ASSIGNED TASK =
Reproduce the data exactly. Omit no record.

------------------------------

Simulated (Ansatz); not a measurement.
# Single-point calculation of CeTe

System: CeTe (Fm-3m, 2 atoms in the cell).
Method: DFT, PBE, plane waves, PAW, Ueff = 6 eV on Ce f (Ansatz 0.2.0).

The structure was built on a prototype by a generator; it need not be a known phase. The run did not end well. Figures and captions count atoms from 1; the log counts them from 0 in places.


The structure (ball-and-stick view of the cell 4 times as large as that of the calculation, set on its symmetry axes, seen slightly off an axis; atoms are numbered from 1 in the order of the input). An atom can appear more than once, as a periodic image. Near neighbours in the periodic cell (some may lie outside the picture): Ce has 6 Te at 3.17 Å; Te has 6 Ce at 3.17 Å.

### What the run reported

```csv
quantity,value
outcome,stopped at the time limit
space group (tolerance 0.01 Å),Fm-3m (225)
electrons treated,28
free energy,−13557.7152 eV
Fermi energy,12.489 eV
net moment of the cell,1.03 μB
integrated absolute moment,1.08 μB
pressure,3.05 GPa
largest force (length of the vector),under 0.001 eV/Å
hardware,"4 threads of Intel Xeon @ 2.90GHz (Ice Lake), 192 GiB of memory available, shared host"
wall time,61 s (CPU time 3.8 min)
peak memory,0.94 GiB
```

------------------------------

WRITTEN REPLY =
Simulated (Ansatz); not a measurement.
# Single-point calculation of CeTe

System: CeTe (Fm-3m, 2 atoms in the cell).
Method: DFT, PBE, plane waves, PAW, Ueff = 6 eV on Ce f (Ansatz 0.2.0).

The structure was built on a prototype by a generator; it need not be a known phase. The run did not end well. Figures and captions count atoms from 1; the log counts them from 0 in places.


The structure (ball-and-stick view of the cell 4 times as large as that of the calculation, set on its symmetry axes, seen slightly off an axis; atoms are numbered from 1 in the order of the input). An atom can appear more than once, as a periodic image. Near neighbours in the periodic cell (some may lie outside the picture): Ce has 6 Te at 3.17 Å; Te has 6 Ce at 3.17 Å.

### What the run reported

```csv
quantity,value
outcome,stopped at the time limit
space group (tolerance 0.01 Å),Fm-3m (225)
electrons treated,28
free energy,−13557.7152 eV
Fermi energy,12.489 eV
net moment of the cell,1.03 μB
integrated absolute moment,1.08 μB
pressure,3.05 GPa
largest force (length of the vector),under 0.001 eV/Å
hardware,"4 threads of Intel Xeon @ 2.90GHz (Ice Lake), 192 GiB of memory available, shared host"
wall time,61 s (CPU time 3.8 min)
peak memory,0.94 GiB
```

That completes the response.